Copy exactly the stretch of data below from the line with "- transport coupling" through the line with "- Tc for μ* = 0.13", including both of those lines.

---------- Data shown ----------

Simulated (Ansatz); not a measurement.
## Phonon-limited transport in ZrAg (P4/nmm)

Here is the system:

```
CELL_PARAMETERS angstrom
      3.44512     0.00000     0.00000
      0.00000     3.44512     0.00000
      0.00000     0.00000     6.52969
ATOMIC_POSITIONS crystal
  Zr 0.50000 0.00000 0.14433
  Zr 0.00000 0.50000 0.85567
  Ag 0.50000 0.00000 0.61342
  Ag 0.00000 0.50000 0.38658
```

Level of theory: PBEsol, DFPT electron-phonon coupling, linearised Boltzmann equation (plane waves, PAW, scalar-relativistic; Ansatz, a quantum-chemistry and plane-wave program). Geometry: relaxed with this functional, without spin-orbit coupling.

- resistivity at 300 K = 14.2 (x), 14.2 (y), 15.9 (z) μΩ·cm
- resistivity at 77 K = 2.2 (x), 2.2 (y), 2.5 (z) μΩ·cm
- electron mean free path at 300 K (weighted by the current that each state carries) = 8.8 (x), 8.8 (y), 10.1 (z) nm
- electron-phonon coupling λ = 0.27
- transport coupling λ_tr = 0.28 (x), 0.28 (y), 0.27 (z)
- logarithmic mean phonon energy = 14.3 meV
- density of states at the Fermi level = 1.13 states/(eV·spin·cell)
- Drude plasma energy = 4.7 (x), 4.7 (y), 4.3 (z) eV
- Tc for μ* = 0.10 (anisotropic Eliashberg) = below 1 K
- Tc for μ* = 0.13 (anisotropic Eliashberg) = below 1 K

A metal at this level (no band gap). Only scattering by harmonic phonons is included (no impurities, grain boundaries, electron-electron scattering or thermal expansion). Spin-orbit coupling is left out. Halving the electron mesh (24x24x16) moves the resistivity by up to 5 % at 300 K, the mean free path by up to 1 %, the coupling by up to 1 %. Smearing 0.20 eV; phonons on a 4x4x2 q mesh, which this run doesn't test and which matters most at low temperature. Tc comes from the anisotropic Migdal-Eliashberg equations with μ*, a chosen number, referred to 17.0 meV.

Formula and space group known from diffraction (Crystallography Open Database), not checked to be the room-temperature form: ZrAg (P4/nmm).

----------

> Your solution:
- transport coupling λ_tr = 0.28 (x), 0.28 (y), 0.27 (z)
- logarithmic mean phonon energy = 14.3 meV
- density of states at the Fermi level = 1.13 states/(eV·spin·cell)
- Drude plasma energy = 4.7 (x), 4.7 (y), 4.3 (z) eV
- Tc for μ* = 0.10 (anisotropic Eliashberg) = below 1 K
- Tc for μ* = 0.13 (anisotropic Eliashberg) = below 1 K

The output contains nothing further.